Work request
Only one stretch of the records below is wanted: the lines from the one holding "5 | 13.06 |" through the one holding "-2 | 3.245 | 35.6 | 0.00 |". Return it exactly, both ends included.

::: Extracted records

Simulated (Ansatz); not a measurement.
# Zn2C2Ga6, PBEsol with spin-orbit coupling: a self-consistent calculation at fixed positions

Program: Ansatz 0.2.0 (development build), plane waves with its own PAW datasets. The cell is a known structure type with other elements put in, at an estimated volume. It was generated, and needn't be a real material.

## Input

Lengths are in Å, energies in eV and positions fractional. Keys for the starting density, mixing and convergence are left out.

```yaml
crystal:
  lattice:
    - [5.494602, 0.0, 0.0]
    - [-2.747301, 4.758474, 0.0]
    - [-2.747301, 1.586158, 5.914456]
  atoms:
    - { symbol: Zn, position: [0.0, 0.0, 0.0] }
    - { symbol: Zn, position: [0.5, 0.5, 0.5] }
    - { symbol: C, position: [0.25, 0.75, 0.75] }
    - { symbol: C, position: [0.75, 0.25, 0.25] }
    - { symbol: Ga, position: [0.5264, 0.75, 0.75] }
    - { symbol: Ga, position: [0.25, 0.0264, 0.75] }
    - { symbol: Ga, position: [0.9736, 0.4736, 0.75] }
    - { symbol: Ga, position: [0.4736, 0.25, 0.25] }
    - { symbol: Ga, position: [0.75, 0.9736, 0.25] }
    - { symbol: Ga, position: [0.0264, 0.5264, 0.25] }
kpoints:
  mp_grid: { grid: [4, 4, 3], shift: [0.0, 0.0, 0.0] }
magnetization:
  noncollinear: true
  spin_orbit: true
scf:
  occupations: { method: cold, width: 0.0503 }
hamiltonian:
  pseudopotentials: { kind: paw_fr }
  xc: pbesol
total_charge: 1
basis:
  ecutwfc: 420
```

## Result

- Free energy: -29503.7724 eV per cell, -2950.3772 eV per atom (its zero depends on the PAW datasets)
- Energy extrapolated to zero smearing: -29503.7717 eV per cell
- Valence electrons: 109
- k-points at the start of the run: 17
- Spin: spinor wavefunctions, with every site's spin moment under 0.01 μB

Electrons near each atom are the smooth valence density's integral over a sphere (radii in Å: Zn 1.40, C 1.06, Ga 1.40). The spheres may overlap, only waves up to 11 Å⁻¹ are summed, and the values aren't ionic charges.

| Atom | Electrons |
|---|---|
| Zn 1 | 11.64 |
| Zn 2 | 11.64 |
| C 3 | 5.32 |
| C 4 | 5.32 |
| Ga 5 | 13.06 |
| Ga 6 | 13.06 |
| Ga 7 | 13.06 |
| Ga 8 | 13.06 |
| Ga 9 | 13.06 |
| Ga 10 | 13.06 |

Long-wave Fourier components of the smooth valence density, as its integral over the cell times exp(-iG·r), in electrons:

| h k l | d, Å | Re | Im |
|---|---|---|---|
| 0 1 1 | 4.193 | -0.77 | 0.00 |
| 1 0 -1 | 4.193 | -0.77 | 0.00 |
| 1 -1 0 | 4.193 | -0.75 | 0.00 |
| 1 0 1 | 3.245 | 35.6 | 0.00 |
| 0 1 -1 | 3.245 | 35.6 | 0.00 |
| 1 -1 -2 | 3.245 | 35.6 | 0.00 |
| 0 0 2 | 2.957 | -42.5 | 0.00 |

::::::

Your solution
| Ga 5 | 13.06 |
| Ga 6 | 13.06 |
| Ga 7 | 13.06 |
| Ga 8 | 13.06 |
| Ga 9 | 13.06 |
| Ga 10 | 13.06 |

Long-wave Fourier components of the smooth valence density, as its integral over the cell times exp(-iG·r), in electrons:

| h k l | d, Å | Re | Im |
|---|---|---|---|
| 0 1 1 | 4.193 | -0.77 | 0.00 |
| 1 0 -1 | 4.193 | -0.77 | 0.00 |
| 1 -1 0 | 4.193 | -0.75 | 0.00 |
| 1 0 1 | 3.245 | 35.6 | 0.00 |
| 0 1 -1 | 3.245 | 35.6 | 0.00 |
| 1 -1 -2 | 3.245 | 35.6 | 0.00 |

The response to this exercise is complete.